**Required action**. Transcribe the records word for word, beginning with the first line and ending with the line that contains "The structure derives"; include nothing else.

(Data supplied)
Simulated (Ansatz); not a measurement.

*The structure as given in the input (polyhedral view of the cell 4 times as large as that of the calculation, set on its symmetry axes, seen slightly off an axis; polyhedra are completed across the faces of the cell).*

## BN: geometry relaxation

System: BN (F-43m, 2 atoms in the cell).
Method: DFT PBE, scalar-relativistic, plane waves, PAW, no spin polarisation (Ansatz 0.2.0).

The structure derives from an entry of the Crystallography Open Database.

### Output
(End Data supplied)

**Task answer**.
Simulated (Ansatz); not a measurement.

*The structure as given in the input (polyhedral view of the cell 4 times as large as that of the calculation, set on its symmetry axes, seen slightly off an axis; polyhedra are completed across the faces of the cell).*

## BN: geometry relaxation

System: BN (F-43m, 2 atoms in the cell).
Method: DFT PBE, scalar-relativistic, plane waves, PAW, no spin polarisation (Ansatz 0.2.0).

The structure derives from an entry of the Crystallography Open Database.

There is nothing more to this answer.